§ §

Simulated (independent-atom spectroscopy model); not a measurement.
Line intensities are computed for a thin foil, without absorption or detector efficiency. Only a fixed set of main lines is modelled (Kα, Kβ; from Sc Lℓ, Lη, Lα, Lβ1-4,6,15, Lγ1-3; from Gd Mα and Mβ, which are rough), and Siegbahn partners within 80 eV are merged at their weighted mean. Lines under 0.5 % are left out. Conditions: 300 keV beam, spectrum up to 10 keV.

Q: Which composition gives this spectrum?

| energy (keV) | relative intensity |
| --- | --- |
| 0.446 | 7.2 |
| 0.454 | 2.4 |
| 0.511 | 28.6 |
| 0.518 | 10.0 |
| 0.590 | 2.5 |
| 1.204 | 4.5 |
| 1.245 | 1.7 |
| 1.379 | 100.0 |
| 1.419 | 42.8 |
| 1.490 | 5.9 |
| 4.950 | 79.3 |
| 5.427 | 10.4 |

§ §

Write the records out again so that each one matches the original exactly.

§ RESPONSE
Simulated (independent-atom spectroscopy model); not a measurement.
Line intensities are computed for a thin foil, without absorption or detector efficiency. Only a fixed set of main lines is modelled (Kα, Kβ; from Sc Lℓ, Lη, Lα, Lβ1-4,6,15, Lγ1-3; from Gd Mα and Mβ, which are rough), and Siegbahn partners within 80 eV are merged at their weighted mean. Lines under 0.5 % are left out. Conditions: 300 keV beam, spectrum up to 10 keV.

Q: Which composition gives this spectrum?

| energy (keV) | relative intensity |
| --- | --- |
| 0.446 | 7.2 |
| 0.454 | 2.4 |
| 0.511 | 28.6 |
| 0.518 | 10.0 |
| 0.590 | 2.5 |
| 1.204 | 4.5 |
| 1.245 | 1.7 |
| 1.379 | 100.0 |
| 1.419 | 42.8 |
| 1.490 | 5.9 |
| 4.950 | 79.3 |
| 5.427 | 10.4 |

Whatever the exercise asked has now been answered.